* **WORK ITEM**:
Set down the whole listing verbatim.

━━ ENTRIES PROVIDED ━━
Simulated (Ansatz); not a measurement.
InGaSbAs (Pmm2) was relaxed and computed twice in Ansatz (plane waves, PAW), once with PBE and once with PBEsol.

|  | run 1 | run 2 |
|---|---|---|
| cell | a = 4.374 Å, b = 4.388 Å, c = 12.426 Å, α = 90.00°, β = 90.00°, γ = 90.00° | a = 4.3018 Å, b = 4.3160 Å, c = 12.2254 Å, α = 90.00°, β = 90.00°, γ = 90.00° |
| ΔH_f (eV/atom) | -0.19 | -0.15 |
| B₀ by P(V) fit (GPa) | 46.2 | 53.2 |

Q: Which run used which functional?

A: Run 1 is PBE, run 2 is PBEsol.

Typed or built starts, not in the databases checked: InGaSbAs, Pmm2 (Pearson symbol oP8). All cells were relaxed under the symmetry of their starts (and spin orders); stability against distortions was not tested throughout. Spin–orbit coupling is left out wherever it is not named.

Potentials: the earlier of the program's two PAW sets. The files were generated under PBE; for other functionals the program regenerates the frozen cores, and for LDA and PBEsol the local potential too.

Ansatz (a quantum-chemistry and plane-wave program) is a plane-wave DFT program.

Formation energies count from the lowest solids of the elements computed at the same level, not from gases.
━━━

* **ANSWER SPACE**:
Simulated (Ansatz); not a measurement.
InGaSbAs (Pmm2) was relaxed and computed twice in Ansatz (plane waves, PAW), once with PBE and once with PBEsol.

|  | run 1 | run 2 |
|---|---|---|
| cell | a = 4.374 Å, b = 4.388 Å, c = 12.426 Å, α = 90.00°, β = 90.00°, γ = 90.00° | a = 4.3018 Å, b = 4.3160 Å, c = 12.2254 Å, α = 90.00°, β = 90.00°, γ = 90.00° |
| ΔH_f (eV/atom) | -0.19 | -0.15 |
| B₀ by P(V) fit (GPa) | 46.2 | 53.2 |

Q: Which run used which functional?

A: Run 1 is PBE, run 2 is PBEsol.

Typed or built starts, not in the databases checked: InGaSbAs, Pmm2 (Pearson symbol oP8). All cells were relaxed under the symmetry of their starts (and spin orders); stability against distortions was not tested throughout. Spin–orbit coupling is left out wherever it is not named.

Potentials: the earlier of the program's two PAW sets. The files were generated under PBE; for other functionals the program regenerates the frozen cores, and for LDA and PBEsol the local potential too.

Ansatz (a quantum-chemistry and plane-wave program) is a plane-wave DFT program.

Formation energies count from the lowest solids of the elements computed at the same level, not from gases.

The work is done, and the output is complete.